Work task
Make an exact copy of every entry, from the first line to the last.

Given data
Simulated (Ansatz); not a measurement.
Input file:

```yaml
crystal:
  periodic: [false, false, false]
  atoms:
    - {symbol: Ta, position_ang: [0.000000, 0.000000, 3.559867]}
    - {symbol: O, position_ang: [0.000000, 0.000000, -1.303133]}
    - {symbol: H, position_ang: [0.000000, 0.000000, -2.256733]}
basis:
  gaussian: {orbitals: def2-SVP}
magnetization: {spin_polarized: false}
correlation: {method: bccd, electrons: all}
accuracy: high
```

Task result
Simulated (Ansatz); not a measurement.
Input file:

```yaml
crystal:
  periodic: [false, false, false]
  atoms:
    - {symbol: Ta, position_ang: [0.000000, 0.000000, 3.559867]}
    - {symbol: O, position_ang: [0.000000, 0.000000, -1.303133]}
    - {symbol: H, position_ang: [0.000000, 0.000000, -2.256733]}
basis:
  gaussian: {orbitals: def2-SVP}
magnetization: {spin_polarized: false}
correlation: {method: bccd, electrons: all}
accuracy: high
```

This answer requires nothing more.